────────

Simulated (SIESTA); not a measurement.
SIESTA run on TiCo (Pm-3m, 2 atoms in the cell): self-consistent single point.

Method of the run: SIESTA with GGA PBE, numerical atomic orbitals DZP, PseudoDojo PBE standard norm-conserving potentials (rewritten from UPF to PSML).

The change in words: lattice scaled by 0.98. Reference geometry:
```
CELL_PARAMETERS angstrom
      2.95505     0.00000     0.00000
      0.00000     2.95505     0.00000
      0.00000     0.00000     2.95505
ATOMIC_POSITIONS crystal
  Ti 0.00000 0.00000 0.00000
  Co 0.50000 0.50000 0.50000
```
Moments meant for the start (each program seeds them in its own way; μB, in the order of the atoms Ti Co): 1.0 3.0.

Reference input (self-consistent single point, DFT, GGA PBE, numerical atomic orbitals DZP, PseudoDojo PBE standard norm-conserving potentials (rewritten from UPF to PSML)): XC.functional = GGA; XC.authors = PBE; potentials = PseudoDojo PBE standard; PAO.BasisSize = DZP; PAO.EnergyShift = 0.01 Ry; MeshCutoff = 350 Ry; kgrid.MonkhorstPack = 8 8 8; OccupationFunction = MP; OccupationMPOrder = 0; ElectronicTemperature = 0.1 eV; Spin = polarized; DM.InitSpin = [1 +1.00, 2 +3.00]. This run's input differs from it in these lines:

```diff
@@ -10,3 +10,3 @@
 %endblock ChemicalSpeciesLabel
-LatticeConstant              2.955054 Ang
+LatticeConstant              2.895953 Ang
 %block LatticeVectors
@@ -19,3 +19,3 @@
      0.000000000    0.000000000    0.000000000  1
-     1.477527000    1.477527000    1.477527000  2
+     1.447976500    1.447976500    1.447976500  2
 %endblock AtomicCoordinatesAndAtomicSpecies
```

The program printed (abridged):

────────

Could you write out exactly the lines above, starting at the first one and ending with the line that has "Moments meant for"?

Simulated (SIESTA); not a measurement.
SIESTA run on TiCo (Pm-3m, 2 atoms in the cell): self-consistent single point.

Method of the run: SIESTA with GGA PBE, numerical atomic orbitals DZP, PseudoDojo PBE standard norm-conserving potentials (rewritten from UPF to PSML).

The change in words: lattice scaled by 0.98. Reference geometry:
```
CELL_PARAMETERS angstrom
      2.95505     0.00000     0.00000
      0.00000     2.95505     0.00000
      0.00000     0.00000     2.95505
ATOMIC_POSITIONS crystal
  Ti 0.00000 0.00000 0.00000
  Co 0.50000 0.50000 0.50000
```
Moments meant for the start (each program seeds them in its own way; μB, in the order of the atoms Ti Co): 1.0 3.0.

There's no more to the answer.